■ ■ ■ ■ ■
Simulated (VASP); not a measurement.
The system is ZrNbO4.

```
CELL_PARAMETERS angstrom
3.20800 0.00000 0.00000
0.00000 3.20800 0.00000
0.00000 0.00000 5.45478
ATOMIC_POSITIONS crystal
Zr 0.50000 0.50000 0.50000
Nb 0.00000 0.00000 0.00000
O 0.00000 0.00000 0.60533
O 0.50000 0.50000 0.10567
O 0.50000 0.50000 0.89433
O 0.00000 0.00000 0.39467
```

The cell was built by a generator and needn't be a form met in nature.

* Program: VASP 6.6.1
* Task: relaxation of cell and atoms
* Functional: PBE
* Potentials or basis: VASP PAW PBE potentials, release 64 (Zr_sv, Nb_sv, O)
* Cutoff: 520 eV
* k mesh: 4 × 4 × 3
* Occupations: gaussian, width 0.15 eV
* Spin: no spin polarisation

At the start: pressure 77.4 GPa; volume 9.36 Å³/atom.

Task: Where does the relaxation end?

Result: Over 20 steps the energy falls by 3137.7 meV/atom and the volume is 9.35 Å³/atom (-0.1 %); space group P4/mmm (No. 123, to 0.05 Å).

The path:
■ ■ ■ ■ ■

Take the entries above and return all of them exactly.

§ WRITTEN RESPONSE:
Simulated (VASP); not a measurement.
The system is ZrNbO4.

```
CELL_PARAMETERS angstrom
3.20800 0.00000 0.00000
0.00000 3.20800 0.00000
0.00000 0.00000 5.45478
ATOMIC_POSITIONS crystal
Zr 0.50000 0.50000 0.50000
Nb 0.00000 0.00000 0.00000
O 0.00000 0.00000 0.60533
O 0.50000 0.50000 0.10567
O 0.50000 0.50000 0.89433
O 0.00000 0.00000 0.39467
```

The cell was built by a generator and needn't be a form met in nature.

* Program: VASP 6.6.1
* Task: relaxation of cell and atoms
* Functional: PBE
* Potentials or basis: VASP PAW PBE potentials, release 64 (Zr_sv, Nb_sv, O)
* Cutoff: 520 eV
* k mesh: 4 × 4 × 3
* Occupations: gaussian, width 0.15 eV
* Spin: no spin polarisation

At the start: pressure 77.4 GPa; volume 9.36 Å³/atom.

Task: Where does the relaxation end?

Result: Over 20 steps the energy falls by 3137.7 meV/atom and the volume is 9.35 Å³/atom (-0.1 %); space group P4/mmm (No. 123, to 0.05 Å).

The path:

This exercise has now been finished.